- _Work instruction_
Extract from the entries below, exactly as given, only the lines from the line containing "# WSe2: S on a Se site" to the line containing "Symmetry: P-6m2, No.", both lines included.

--------------------------------
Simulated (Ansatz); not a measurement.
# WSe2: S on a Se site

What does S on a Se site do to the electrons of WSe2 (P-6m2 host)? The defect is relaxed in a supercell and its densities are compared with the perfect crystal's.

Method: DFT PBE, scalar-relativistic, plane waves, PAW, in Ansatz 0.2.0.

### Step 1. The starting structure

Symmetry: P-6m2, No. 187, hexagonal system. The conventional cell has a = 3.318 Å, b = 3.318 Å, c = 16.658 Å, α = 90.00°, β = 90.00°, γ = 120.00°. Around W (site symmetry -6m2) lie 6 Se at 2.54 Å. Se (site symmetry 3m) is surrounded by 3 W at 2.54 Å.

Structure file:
--------------------------------

- _Task answer_
# WSe2: S on a Se site

What does S on a Se site do to the electrons of WSe2 (P-6m2 host)? The defect is relaxed in a supercell and its densities are compared with the perfect crystal's.

Method: DFT PBE, scalar-relativistic, plane waves, PAW, in Ansatz 0.2.0.

### Step 1. The starting structure

Symmetry: P-6m2, No. 187, hexagonal system. The conventional cell has a = 3.318 Å, b = 3.318 Å, c = 16.658 Å, α = 90.00°, β = 90.00°, γ = 120.00°. Around W (site symmetry -6m2) lie 6 Se at 2.54 Å. Se (site symmetry 3m) is surrounded by 3 W at 2.54 Å.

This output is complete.